┌─ Record set

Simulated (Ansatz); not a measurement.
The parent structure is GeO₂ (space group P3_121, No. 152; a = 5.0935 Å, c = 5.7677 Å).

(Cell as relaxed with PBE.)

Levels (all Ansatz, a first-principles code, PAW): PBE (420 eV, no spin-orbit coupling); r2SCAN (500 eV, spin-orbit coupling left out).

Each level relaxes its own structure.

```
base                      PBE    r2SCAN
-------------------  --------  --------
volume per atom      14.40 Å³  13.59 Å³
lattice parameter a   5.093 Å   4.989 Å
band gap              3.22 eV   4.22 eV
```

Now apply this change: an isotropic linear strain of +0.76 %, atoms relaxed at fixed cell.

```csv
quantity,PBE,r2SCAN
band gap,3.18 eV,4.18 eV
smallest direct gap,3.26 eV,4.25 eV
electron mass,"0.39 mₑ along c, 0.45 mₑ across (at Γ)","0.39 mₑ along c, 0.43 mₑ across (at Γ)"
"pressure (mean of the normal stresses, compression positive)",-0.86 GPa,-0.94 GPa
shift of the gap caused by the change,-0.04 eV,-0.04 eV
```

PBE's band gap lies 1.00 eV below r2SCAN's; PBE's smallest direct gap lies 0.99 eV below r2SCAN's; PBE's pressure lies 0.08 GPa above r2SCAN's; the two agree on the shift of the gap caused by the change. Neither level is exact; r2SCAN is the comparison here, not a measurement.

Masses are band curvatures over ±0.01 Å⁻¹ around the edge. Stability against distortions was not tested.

└─

» **Required action**: Transcribe the records from their first line. Stop after the line with "PBE's band gap", including it.

» **Answer section**:
Simulated (Ansatz); not a measurement.
The parent structure is GeO₂ (space group P3_121, No. 152; a = 5.0935 Å, c = 5.7677 Å).

(Cell as relaxed with PBE.)

Levels (all Ansatz, a first-principles code, PAW): PBE (420 eV, no spin-orbit coupling); r2SCAN (500 eV, spin-orbit coupling left out).

Each level relaxes its own structure.

```
base                      PBE    r2SCAN
-------------------  --------  --------
volume per atom      14.40 Å³  13.59 Å³
lattice parameter a   5.093 Å   4.989 Å
band gap              3.22 eV   4.22 eV
```

Now apply this change: an isotropic linear strain of +0.76 %, atoms relaxed at fixed cell.

```csv
quantity,PBE,r2SCAN
band gap,3.18 eV,4.18 eV
smallest direct gap,3.26 eV,4.25 eV
electron mass,"0.39 mₑ along c, 0.45 mₑ across (at Γ)","0.39 mₑ along c, 0.43 mₑ across (at Γ)"
"pressure (mean of the normal stresses, compression positive)",-0.86 GPa,-0.94 GPa
shift of the gap caused by the change,-0.04 eV,-0.04 eV
```

PBE's band gap lies 1.00 eV below r2SCAN's; PBE's smallest direct gap lies 0.99 eV below r2SCAN's; PBE's pressure lies 0.08 GPa above r2SCAN's; the two agree on the shift of the gap caused by the change. Neither level is exact; r2SCAN is the comparison here, not a measurement.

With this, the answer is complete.